Start of DATA EXCERPTS

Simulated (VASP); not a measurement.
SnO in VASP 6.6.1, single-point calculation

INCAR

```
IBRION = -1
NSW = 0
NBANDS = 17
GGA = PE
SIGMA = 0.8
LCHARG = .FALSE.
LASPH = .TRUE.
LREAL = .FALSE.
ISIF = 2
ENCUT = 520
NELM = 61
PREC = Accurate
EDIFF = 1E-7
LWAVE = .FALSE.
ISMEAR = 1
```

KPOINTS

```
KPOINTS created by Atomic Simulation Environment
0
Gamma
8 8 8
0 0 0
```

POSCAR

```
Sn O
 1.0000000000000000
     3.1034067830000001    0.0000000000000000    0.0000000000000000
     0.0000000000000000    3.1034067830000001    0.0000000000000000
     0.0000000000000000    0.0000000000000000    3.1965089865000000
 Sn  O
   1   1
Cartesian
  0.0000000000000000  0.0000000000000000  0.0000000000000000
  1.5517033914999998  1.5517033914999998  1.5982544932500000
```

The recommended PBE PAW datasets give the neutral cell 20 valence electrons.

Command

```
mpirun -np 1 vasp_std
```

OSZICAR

End of DATA EXCERPTS

WORK ORDER — Restate the data word for word. Begin at its first line, end at the line that contains "The recommended PBE", and include both.

ANSWER SPACE —
Simulated (VASP); not a measurement.
SnO in VASP 6.6.1, single-point calculation

INCAR

```
IBRION = -1
NSW = 0
NBANDS = 17
GGA = PE
SIGMA = 0.8
LCHARG = .FALSE.
LASPH = .TRUE.
LREAL = .FALSE.
ISIF = 2
ENCUT = 520
NELM = 61
PREC = Accurate
EDIFF = 1E-7
LWAVE = .FALSE.
ISMEAR = 1
```

KPOINTS

```
KPOINTS created by Atomic Simulation Environment
0
Gamma
8 8 8
0 0 0
```

POSCAR

```
Sn O
 1.0000000000000000
     3.1034067830000001    0.0000000000000000    0.0000000000000000
     0.0000000000000000    3.1034067830000001    0.0000000000000000
     0.0000000000000000    0.0000000000000000    3.1965089865000000
 Sn  O
   1   1
Cartesian
  0.0000000000000000  0.0000000000000000  0.0000000000000000
  1.5517033914999998  1.5517033914999998  1.5982544932500000
```

The recommended PBE PAW datasets give the neutral cell 20 valence electrons.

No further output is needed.